*** Opening Data shown ***

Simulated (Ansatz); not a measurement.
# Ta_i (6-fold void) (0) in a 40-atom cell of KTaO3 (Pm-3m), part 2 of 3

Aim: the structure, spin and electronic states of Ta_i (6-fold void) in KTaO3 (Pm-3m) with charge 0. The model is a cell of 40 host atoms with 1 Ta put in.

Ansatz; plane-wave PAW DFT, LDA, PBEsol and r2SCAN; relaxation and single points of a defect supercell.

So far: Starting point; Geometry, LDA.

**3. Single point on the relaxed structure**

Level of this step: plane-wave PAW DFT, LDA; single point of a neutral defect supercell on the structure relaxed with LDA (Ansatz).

*** Closing Data shown ***

▶ **Brief**: Nothing in the records may be left out; transcribe all of them exactly.

▶ **Your response**:
Simulated (Ansatz); not a measurement.
# Ta_i (6-fold void) (0) in a 40-atom cell of KTaO3 (Pm-3m), part 2 of 3

Aim: the structure, spin and electronic states of Ta_i (6-fold void) in KTaO3 (Pm-3m) with charge 0. The model is a cell of 40 host atoms with 1 Ta put in.

Ansatz; plane-wave PAW DFT, LDA, PBEsol and r2SCAN; relaxation and single points of a defect supercell.

So far: Starting point; Geometry, LDA.

**3. Single point on the relaxed structure**

Level of this step: plane-wave PAW DFT, LDA; single point of a neutral defect supercell on the structure relaxed with LDA (Ansatz).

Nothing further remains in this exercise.